Work task:
Repeat every line of the material, character for character.

Listed records:
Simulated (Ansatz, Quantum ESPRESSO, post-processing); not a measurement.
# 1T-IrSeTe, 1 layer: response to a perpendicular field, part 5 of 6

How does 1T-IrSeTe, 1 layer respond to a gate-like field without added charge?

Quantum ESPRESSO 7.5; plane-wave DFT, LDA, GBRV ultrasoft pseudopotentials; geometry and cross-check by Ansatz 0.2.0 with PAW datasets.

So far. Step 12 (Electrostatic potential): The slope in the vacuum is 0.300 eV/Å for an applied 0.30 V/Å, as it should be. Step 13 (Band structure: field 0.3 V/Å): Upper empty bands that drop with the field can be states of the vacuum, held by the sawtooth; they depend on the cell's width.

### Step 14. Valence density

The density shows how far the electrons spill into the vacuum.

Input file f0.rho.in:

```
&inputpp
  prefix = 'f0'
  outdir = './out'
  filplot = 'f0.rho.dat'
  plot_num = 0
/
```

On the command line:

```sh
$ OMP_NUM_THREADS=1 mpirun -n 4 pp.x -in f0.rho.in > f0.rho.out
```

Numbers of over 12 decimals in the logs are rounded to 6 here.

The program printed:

Problem solution:
Simulated (Ansatz, Quantum ESPRESSO, post-processing); not a measurement.
# 1T-IrSeTe, 1 layer: response to a perpendicular field, part 5 of 6

How does 1T-IrSeTe, 1 layer respond to a gate-like field without added charge?

Quantum ESPRESSO 7.5; plane-wave DFT, LDA, GBRV ultrasoft pseudopotentials; geometry and cross-check by Ansatz 0.2.0 with PAW datasets.

So far. Step 12 (Electrostatic potential): The slope in the vacuum is 0.300 eV/Å for an applied 0.30 V/Å, as it should be. Step 13 (Band structure: field 0.3 V/Å): Upper empty bands that drop with the field can be states of the vacuum, held by the sawtooth; they depend on the cell's width.

### Step 14. Valence density

The density shows how far the electrons spill into the vacuum.

Input file f0.rho.in:

```
&inputpp
  prefix = 'f0'
  outdir = './out'
  filplot = 'f0.rho.dat'
  plot_num = 0
/
```

On the command line:

```sh
$ OMP_NUM_THREADS=1 mpirun -n 4 pp.x -in f0.rho.in > f0.rho.out
```

Numbers of over 12 decimals in the logs are rounded to 6 here.

The program printed:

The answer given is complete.